--- Information shown Enclosed Below ---

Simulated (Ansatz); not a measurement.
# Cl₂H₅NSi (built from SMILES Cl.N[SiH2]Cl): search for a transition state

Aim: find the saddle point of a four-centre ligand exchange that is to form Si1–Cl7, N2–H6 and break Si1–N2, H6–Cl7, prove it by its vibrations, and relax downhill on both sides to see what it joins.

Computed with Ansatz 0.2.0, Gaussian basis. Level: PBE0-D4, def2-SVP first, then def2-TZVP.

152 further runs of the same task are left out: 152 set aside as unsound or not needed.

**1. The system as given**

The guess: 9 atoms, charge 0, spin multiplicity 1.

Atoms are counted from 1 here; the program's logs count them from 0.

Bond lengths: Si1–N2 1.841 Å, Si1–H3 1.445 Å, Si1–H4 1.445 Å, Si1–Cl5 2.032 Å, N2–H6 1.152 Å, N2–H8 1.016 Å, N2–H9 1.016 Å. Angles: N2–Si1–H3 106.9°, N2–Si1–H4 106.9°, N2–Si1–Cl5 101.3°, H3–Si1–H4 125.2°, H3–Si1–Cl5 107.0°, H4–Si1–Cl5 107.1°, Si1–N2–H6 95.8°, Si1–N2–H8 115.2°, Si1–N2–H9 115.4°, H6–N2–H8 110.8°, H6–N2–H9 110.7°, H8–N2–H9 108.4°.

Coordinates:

--- End of Enclosed Information shown ---

| Work item |
Extract the full listing above without altering anything.

| Answer area |
Simulated (Ansatz); not a measurement.
# Cl₂H₅NSi (built from SMILES Cl.N[SiH2]Cl): search for a transition state

Aim: find the saddle point of a four-centre ligand exchange that is to form Si1–Cl7, N2–H6 and break Si1–N2, H6–Cl7, prove it by its vibrations, and relax downhill on both sides to see what it joins.

Computed with Ansatz 0.2.0, Gaussian basis. Level: PBE0-D4, def2-SVP first, then def2-TZVP.

152 further runs of the same task are left out: 152 set aside as unsound or not needed.

**1. The system as given**

The guess: 9 atoms, charge 0, spin multiplicity 1.

Atoms are counted from 1 here; the program's logs count them from 0.

Bond lengths: Si1–N2 1.841 Å, Si1–H3 1.445 Å, Si1–H4 1.445 Å, Si1–Cl5 2.032 Å, N2–H6 1.152 Å, N2–H8 1.016 Å, N2–H9 1.016 Å. Angles: N2–Si1–H3 106.9°, N2–Si1–H4 106.9°, N2–Si1–Cl5 101.3°, H3–Si1–H4 125.2°, H3–Si1–Cl5 107.0°, H4–Si1–Cl5 107.1°, Si1–N2–H6 95.8°, Si1–N2–H8 115.2°, Si1–N2–H9 115.4°, H6–N2–H8 110.8°, H6–N2–H9 110.7°, H8–N2–H9 108.4°.

Coordinates:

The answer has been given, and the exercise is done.